> **WORK ORDER**
Copy out the data that follows exactly, leaving out no line.

*** Opening of SOURCE INFORMATION ***
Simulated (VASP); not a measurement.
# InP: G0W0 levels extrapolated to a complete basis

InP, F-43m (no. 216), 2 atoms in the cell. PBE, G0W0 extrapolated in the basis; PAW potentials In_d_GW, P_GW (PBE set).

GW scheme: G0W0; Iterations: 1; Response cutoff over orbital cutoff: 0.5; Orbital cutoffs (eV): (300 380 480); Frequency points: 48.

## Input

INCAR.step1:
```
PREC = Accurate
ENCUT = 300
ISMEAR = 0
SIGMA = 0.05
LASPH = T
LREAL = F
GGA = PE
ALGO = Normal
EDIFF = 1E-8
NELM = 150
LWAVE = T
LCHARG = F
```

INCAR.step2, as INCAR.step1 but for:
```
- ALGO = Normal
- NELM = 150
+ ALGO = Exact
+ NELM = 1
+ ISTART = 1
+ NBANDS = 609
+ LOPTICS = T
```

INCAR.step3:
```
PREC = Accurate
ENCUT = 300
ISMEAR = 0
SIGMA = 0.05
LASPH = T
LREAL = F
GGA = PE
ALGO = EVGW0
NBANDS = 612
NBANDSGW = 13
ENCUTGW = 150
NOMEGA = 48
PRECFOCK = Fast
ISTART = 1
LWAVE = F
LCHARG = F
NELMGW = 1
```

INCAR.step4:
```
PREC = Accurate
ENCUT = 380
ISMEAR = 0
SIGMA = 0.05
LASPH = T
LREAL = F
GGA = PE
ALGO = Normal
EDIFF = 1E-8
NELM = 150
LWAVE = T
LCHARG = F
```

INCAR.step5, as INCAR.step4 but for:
*** Close of SOURCE INFORMATION ***

> **SOLUTION**
Simulated (VASP); not a measurement.
# InP: G0W0 levels extrapolated to a complete basis

InP, F-43m (no. 216), 2 atoms in the cell. PBE, G0W0 extrapolated in the basis; PAW potentials In_d_GW, P_GW (PBE set).

GW scheme: G0W0; Iterations: 1; Response cutoff over orbital cutoff: 0.5; Orbital cutoffs (eV): (300 380 480); Frequency points: 48.

## Input

INCAR.step1:
```
PREC = Accurate
ENCUT = 300
ISMEAR = 0
SIGMA = 0.05
LASPH = T
LREAL = F
GGA = PE
ALGO = Normal
EDIFF = 1E-8
NELM = 150
LWAVE = T
LCHARG = F
```

INCAR.step2, as INCAR.step1 but for:
```
- ALGO = Normal
- NELM = 150
+ ALGO = Exact
+ NELM = 1
+ ISTART = 1
+ NBANDS = 609
+ LOPTICS = T
```

INCAR.step3:
```
PREC = Accurate
ENCUT = 300
ISMEAR = 0
SIGMA = 0.05
LASPH = T
LREAL = F
GGA = PE
ALGO = EVGW0
NBANDS = 612
NBANDSGW = 13
ENCUTGW = 150
NOMEGA = 48
PRECFOCK = Fast
ISTART = 1
LWAVE = F
LCHARG = F
NELMGW = 1
```

INCAR.step4:
```
PREC = Accurate
ENCUT = 380
ISMEAR = 0
SIGMA = 0.05
LASPH = T
LREAL = F
GGA = PE
ALGO = Normal
EDIFF = 1E-8
NELM = 150
LWAVE = T
LCHARG = F
```

INCAR.step5, as INCAR.step4 but for:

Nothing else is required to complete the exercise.